++++++++++

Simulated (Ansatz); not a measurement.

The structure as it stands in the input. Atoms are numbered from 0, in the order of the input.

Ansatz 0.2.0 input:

++++++++++

_Activity_
The reply should consist solely of the lines of the data, exact, from the opening line through the line with "The structure as", inclusive.

_Response_
Simulated (Ansatz); not a measurement.

The structure as it stands in the input. Atoms are numbered from 0, in the order of the input.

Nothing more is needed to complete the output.